:: MATERIAL SHOWN ::
============
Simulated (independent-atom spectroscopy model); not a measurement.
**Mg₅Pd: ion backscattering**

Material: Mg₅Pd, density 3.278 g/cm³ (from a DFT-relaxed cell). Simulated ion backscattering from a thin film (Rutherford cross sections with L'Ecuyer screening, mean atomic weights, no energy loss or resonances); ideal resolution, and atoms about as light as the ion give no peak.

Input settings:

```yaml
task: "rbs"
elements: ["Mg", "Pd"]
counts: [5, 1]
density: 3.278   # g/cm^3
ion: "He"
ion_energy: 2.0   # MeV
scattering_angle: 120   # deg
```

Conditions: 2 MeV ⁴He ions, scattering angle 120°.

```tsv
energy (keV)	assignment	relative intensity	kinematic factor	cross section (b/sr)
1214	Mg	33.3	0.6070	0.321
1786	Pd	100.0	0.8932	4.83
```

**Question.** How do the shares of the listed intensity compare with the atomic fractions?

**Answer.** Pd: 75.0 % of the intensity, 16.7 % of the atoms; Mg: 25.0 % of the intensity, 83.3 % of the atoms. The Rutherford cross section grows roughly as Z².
============

Exactly as written, please reproduce the lines from the first line of the data to the line containing "the atomic fractions?", inclusive, and nothing else.

Simulated (independent-atom spectroscopy model); not a measurement.
**Mg₅Pd: ion backscattering**

Material: Mg₅Pd, density 3.278 g/cm³ (from a DFT-relaxed cell). Simulated ion backscattering from a thin film (Rutherford cross sections with L'Ecuyer screening, mean atomic weights, no energy loss or resonances); ideal resolution, and atoms about as light as the ion give no peak.

Input settings:

```yaml
task: "rbs"
elements: ["Mg", "Pd"]
counts: [5, 1]
density: 3.278   # g/cm^3
ion: "He"
ion_energy: 2.0   # MeV
scattering_angle: 120   # deg
```

Conditions: 2 MeV ⁴He ions, scattering angle 120°.

```tsv
energy (keV)	assignment	relative intensity	kinematic factor	cross section (b/sr)
1214	Mg	33.3	0.6070	0.321
1786	Pd	100.0	0.8932	4.83
```

**Question.** How do the shares of the listed intensity compare with the atomic fractions?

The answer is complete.